[Data — start]
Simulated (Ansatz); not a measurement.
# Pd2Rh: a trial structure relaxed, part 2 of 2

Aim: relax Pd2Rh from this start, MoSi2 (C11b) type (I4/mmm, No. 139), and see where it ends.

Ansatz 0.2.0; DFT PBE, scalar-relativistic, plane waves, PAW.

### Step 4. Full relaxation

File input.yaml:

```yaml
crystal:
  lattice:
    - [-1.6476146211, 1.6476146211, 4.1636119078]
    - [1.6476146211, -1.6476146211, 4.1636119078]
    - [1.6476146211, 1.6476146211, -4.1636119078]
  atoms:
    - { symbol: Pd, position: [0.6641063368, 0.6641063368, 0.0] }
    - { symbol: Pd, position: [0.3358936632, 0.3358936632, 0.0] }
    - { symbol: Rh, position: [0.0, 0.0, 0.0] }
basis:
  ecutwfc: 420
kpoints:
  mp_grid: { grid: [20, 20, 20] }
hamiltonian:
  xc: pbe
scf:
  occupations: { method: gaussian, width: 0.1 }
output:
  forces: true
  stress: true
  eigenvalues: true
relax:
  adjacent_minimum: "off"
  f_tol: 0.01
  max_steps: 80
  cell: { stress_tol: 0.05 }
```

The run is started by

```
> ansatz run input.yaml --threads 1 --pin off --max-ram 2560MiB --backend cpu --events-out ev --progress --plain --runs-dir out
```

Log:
[Data — finish]

§ **Exercise**: Copy exactly the opening line of the material, the line bearing "### Step 4. Full relaxation", and every line between them. Include nothing else.

§ **Exercise solution**:
Simulated (Ansatz); not a measurement.
# Pd2Rh: a trial structure relaxed, part 2 of 2

Aim: relax Pd2Rh from this start, MoSi2 (C11b) type (I4/mmm, No. 139), and see where it ends.

Ansatz 0.2.0; DFT PBE, scalar-relativistic, plane waves, PAW.

### Step 4. Full relaxation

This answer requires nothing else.